### Required action
Below are entries. Copy exactly the lines running from the line that holds "## (1) The starting structure" to the line that holds "18 atoms, charge", with both ends included.

### Supplied records
━━━━━━━━━━━━━━━━━━━━━━━━━━━━━━

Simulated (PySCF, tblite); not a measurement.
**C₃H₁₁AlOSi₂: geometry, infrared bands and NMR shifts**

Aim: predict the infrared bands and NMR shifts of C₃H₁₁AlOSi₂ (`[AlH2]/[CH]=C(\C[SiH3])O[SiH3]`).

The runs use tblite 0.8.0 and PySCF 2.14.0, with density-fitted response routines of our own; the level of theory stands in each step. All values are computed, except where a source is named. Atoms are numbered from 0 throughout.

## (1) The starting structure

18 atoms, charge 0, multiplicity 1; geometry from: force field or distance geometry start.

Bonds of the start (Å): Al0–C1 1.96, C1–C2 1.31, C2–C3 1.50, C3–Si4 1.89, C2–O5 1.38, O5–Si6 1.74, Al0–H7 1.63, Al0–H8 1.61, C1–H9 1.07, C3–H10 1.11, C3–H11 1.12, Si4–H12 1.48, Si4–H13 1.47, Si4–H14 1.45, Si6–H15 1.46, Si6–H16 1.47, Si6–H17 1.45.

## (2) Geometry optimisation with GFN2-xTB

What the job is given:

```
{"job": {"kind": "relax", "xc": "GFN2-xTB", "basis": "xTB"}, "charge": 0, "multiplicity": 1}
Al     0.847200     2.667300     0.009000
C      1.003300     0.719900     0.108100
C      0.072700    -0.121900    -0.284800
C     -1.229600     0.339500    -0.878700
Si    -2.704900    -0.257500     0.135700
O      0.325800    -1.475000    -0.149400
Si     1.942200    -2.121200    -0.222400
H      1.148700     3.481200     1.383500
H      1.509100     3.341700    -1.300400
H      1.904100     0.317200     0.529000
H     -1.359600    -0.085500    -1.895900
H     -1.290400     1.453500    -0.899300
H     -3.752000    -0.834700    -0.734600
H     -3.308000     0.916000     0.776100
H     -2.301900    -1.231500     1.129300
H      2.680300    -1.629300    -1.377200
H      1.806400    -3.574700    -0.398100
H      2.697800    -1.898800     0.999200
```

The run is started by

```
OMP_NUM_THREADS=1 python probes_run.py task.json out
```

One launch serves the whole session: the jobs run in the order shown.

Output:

━━━━━━━━━━━━━━━━━━━━━━━━━━━━━━

### Exercise solution
## (1) The starting structure

18 atoms, charge 0, multiplicity 1; geometry from: force field or distance geometry start.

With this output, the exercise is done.